_WORK INSTRUCTION:_
The entries below contain a stretch that opens with the line containing "do they lie?" and closes with the line containing "3135, 3143 cm⁻¹."; set down that stretch exactly, both ends included, and nothing else.

[[ INPUT DATA open ]]

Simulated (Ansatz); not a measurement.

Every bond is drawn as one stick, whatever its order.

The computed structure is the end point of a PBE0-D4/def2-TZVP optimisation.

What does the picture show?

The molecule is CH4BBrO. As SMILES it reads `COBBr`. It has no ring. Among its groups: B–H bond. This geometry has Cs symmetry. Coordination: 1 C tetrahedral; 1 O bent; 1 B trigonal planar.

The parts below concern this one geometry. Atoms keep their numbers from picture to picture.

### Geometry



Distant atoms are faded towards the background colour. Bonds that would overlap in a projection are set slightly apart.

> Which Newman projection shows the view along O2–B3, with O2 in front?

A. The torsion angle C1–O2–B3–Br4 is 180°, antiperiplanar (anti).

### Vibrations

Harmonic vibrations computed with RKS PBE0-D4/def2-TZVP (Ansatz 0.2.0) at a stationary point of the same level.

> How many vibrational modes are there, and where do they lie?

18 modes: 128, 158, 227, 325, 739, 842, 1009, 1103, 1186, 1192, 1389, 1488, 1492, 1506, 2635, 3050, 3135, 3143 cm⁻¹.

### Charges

[[ INPUT DATA closed ]]

_TASK SOLUTION:_
> How many vibrational modes are there, and where do they lie?

18 modes: 128, 158, 227, 325, 739, 842, 1009, 1103, 1186, 1192, 1389, 1488, 1492, 1506, 2635, 3050, 3135, 3143 cm⁻¹.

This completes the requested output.